WORK ITEM: Please return only the lines from the one holding "n_i = √(N_c N_v)" through the one holding "ħ²π²/(2m t²) = 0.376", exactly as they appear in the records below, both ends included.

--- RECORD SET Enclosed Below ---

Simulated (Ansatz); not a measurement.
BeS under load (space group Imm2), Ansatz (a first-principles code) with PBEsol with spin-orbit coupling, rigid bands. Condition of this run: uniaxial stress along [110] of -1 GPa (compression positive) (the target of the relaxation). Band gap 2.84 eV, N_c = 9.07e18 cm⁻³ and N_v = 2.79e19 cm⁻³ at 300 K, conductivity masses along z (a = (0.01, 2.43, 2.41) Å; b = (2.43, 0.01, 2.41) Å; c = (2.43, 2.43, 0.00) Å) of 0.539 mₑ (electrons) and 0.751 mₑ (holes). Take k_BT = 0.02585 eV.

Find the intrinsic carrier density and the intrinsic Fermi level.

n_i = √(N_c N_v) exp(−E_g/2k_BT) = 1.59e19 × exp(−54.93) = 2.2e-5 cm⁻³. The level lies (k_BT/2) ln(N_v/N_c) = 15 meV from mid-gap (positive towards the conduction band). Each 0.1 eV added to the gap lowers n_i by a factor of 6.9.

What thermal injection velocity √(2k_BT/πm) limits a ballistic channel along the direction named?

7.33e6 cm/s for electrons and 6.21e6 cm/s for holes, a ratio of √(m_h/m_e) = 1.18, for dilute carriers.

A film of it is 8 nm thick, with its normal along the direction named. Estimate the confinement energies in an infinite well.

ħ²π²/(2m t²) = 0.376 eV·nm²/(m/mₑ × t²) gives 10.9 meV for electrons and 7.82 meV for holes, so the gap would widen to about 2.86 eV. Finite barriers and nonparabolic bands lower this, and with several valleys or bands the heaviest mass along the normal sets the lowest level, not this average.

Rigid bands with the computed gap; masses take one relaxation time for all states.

--- End of Enclosed RECORD SET ---

REPLY:
n_i = √(N_c N_v) exp(−E_g/2k_BT) = 1.59e19 × exp(−54.93) = 2.2e-5 cm⁻³. The level lies (k_BT/2) ln(N_v/N_c) = 15 meV from mid-gap (positive towards the conduction band). Each 0.1 eV added to the gap lowers n_i by a factor of 6.9.

What thermal injection velocity √(2k_BT/πm) limits a ballistic channel along the direction named?

7.33e6 cm/s for electrons and 6.21e6 cm/s for holes, a ratio of √(m_h/m_e) = 1.18, for dilute carriers.

A film of it is 8 nm thick, with its normal along the direction named. Estimate the confinement energies in an infinite well.

ħ²π²/(2m t²) = 0.376 eV·nm²/(m/mₑ × t²) gives 10.9 meV for electrons and 7.82 meV for holes, so the gap would widen to about 2.86 eV. Finite barriers and nonparabolic bands lower this, and with several valleys or bands the heaviest mass along the normal sets the lowest level, not this average.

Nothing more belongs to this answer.